○ ○ ○

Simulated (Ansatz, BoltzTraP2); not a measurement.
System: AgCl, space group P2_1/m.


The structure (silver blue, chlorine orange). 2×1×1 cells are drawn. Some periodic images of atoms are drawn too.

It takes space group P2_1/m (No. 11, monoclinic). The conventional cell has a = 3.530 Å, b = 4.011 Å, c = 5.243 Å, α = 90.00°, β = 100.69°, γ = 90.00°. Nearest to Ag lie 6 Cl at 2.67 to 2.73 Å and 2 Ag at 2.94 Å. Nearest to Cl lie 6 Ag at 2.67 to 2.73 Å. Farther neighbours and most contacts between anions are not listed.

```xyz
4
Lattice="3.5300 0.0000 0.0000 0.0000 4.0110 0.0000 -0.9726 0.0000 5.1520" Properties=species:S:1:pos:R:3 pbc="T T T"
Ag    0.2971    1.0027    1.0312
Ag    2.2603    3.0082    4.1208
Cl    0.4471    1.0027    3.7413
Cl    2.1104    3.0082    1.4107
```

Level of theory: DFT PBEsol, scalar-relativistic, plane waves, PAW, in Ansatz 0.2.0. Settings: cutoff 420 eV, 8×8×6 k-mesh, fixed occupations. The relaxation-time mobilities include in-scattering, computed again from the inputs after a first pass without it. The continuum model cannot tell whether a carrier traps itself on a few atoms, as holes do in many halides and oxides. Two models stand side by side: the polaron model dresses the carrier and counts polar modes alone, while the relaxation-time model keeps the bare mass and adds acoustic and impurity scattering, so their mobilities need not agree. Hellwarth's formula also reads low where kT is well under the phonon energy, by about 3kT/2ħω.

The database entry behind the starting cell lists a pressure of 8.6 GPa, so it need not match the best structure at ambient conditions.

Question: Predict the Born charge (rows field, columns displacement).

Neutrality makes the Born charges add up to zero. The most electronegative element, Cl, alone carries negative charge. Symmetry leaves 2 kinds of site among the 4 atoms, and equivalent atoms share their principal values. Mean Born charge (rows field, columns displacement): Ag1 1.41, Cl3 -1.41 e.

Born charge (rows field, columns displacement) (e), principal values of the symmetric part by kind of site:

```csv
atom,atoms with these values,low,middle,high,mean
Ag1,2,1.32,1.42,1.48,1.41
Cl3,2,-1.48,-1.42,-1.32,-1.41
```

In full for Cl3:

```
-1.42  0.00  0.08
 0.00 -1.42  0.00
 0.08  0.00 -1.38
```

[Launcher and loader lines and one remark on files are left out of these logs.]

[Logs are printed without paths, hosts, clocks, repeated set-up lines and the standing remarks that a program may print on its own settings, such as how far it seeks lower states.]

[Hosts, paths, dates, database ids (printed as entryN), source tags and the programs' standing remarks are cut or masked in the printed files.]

○ ○ ○

• **Task item**: Start with the first line. Please copy exactly each line of the listing through the one with "[Launcher and loader", including it.

• **Reply**:
Simulated (Ansatz, BoltzTraP2); not a measurement.
System: AgCl, space group P2_1/m.


The structure (silver blue, chlorine orange). 2×1×1 cells are drawn. Some periodic images of atoms are drawn too.

It takes space group P2_1/m (No. 11, monoclinic). The conventional cell has a = 3.530 Å, b = 4.011 Å, c = 5.243 Å, α = 90.00°, β = 100.69°, γ = 90.00°. Nearest to Ag lie 6 Cl at 2.67 to 2.73 Å and 2 Ag at 2.94 Å. Nearest to Cl lie 6 Ag at 2.67 to 2.73 Å. Farther neighbours and most contacts between anions are not listed.

```xyz
4
Lattice="3.5300 0.0000 0.0000 0.0000 4.0110 0.0000 -0.9726 0.0000 5.1520" Properties=species:S:1:pos:R:3 pbc="T T T"
Ag    0.2971    1.0027    1.0312
Ag    2.2603    3.0082    4.1208
Cl    0.4471    1.0027    3.7413
Cl    2.1104    3.0082    1.4107
```

Level of theory: DFT PBEsol, scalar-relativistic, plane waves, PAW, in Ansatz 0.2.0. Settings: cutoff 420 eV, 8×8×6 k-mesh, fixed occupations. The relaxation-time mobilities include in-scattering, computed again from the inputs after a first pass without it. The continuum model cannot tell whether a carrier traps itself on a few atoms, as holes do in many halides and oxides. Two models stand side by side: the polaron model dresses the carrier and counts polar modes alone, while the relaxation-time model keeps the bare mass and adds acoustic and impurity scattering, so their mobilities need not agree. Hellwarth's formula also reads low where kT is well under the phonon energy, by about 3kT/2ħω.

The database entry behind the starting cell lists a pressure of 8.6 GPa, so it need not match the best structure at ambient conditions.

Question: Predict the Born charge (rows field, columns displacement).

Neutrality makes the Born charges add up to zero. The most electronegative element, Cl, alone carries negative charge. Symmetry leaves 2 kinds of site among the 4 atoms, and equivalent atoms share their principal values. Mean Born charge (rows field, columns displacement): Ag1 1.41, Cl3 -1.41 e.

Born charge (rows field, columns displacement) (e), principal values of the symmetric part by kind of site:

```csv
atom,atoms with these values,low,middle,high,mean
Ag1,2,1.32,1.42,1.48,1.41
Cl3,2,-1.48,-1.42,-1.32,-1.41
```

In full for Cl3:

```
-1.42  0.00  0.08
 0.00 -1.42  0.00
 0.08  0.00 -1.38
```

[Launcher and loader lines and one remark on files are left out of these logs.]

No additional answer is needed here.